====== Extracted data ======
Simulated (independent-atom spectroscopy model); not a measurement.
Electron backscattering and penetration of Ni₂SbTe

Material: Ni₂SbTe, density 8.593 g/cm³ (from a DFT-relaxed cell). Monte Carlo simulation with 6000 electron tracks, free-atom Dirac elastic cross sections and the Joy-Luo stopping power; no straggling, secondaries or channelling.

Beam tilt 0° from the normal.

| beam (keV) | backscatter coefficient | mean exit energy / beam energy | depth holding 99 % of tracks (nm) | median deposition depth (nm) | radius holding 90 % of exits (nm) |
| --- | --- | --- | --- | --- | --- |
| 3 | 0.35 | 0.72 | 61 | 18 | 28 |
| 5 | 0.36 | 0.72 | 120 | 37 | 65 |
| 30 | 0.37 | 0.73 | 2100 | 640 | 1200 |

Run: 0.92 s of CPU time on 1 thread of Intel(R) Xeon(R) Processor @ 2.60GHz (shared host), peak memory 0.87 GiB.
======

--- Exercise ---
Please copy, word for word, every line from the first line of the records through the line containing "640 | 1200 |", with both of those lines included and nothing else.

--- Exercise result ---
Simulated (independent-atom spectroscopy model); not a measurement.
Electron backscattering and penetration of Ni₂SbTe

Material: Ni₂SbTe, density 8.593 g/cm³ (from a DFT-relaxed cell). Monte Carlo simulation with 6000 electron tracks, free-atom Dirac elastic cross sections and the Joy-Luo stopping power; no straggling, secondaries or channelling.

Beam tilt 0° from the normal.

| beam (keV) | backscatter coefficient | mean exit energy / beam energy | depth holding 99 % of tracks (nm) | median deposition depth (nm) | radius holding 90 % of exits (nm) |
| --- | --- | --- | --- | --- | --- |
| 3 | 0.35 | 0.72 | 61 | 18 | 28 |
| 5 | 0.36 | 0.72 | 120 | 37 | 65 |
| 30 | 0.37 | 0.73 | 2100 | 640 | 1200 |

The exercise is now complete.